▶ **Action item**: Word for word, repeat each of the records below.

▶ **Study material**:
= = = = = = =
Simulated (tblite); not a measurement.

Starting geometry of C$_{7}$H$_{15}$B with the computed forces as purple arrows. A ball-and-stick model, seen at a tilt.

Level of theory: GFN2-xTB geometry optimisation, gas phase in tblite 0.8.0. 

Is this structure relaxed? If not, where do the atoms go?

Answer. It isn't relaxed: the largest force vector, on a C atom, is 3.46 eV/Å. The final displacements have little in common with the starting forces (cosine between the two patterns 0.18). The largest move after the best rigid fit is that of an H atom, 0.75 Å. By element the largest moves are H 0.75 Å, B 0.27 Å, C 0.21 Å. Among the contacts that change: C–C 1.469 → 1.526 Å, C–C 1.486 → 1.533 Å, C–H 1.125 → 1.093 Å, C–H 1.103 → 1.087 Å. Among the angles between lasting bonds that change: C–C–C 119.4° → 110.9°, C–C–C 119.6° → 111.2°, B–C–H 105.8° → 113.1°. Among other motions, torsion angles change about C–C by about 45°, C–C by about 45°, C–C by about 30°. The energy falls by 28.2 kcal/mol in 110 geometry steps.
= = = = = = =

▶ **Your solution**:
Simulated (tblite); not a measurement.

Starting geometry of C$_{7}$H$_{15}$B with the computed forces as purple arrows. A ball-and-stick model, seen at a tilt.

Level of theory: GFN2-xTB geometry optimisation, gas phase in tblite 0.8.0. 

Is this structure relaxed? If not, where do the atoms go?

Answer. It isn't relaxed: the largest force vector, on a C atom, is 3.46 eV/Å. The final displacements have little in common with the starting forces (cosine between the two patterns 0.18). The largest move after the best rigid fit is that of an H atom, 0.75 Å. By element the largest moves are H 0.75 Å, B 0.27 Å, C 0.21 Å. Among the contacts that change: C–C 1.469 → 1.526 Å, C–C 1.486 → 1.533 Å, C–H 1.125 → 1.093 Å, C–H 1.103 → 1.087 Å. Among the angles between lasting bonds that change: C–C–C 119.4° → 110.9°, C–C–C 119.6° → 111.2°, B–C–H 105.8° → 113.1°. Among other motions, torsion angles change about C–C by about 45°, C–C by about 45°, C–C by about 30°. The energy falls by 28.2 kcal/mol in 110 geometry steps.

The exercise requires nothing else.